▸ WORK TASK
Beginning with the first line, please repeat the entries exactly and end on the line that contains "Theory: Elk 11.2.3".

▸ SUPPLIED DATA
***
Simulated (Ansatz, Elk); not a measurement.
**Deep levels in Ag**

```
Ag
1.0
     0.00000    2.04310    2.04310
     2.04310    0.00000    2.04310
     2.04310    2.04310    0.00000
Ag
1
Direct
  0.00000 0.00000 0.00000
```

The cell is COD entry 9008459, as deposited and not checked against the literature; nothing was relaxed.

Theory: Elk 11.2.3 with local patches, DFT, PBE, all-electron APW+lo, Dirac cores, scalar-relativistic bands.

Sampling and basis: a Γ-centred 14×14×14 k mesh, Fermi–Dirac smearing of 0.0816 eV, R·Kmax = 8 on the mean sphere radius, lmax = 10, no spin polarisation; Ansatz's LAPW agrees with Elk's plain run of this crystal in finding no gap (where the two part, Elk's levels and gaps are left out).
***

▸ WRITTEN REPLY
Simulated (Ansatz, Elk); not a measurement.
**Deep levels in Ag**

```
Ag
1.0
     0.00000    2.04310    2.04310
     2.04310    0.00000    2.04310
     2.04310    2.04310    0.00000
Ag
1
Direct
  0.00000 0.00000 0.00000
```

The cell is COD entry 9008459, as deposited and not checked against the literature; nothing was relaxed.

Theory: Elk 11.2.3 with local patches, DFT, PBE, all-electron APW+lo, Dirac cores, scalar-relativistic bands.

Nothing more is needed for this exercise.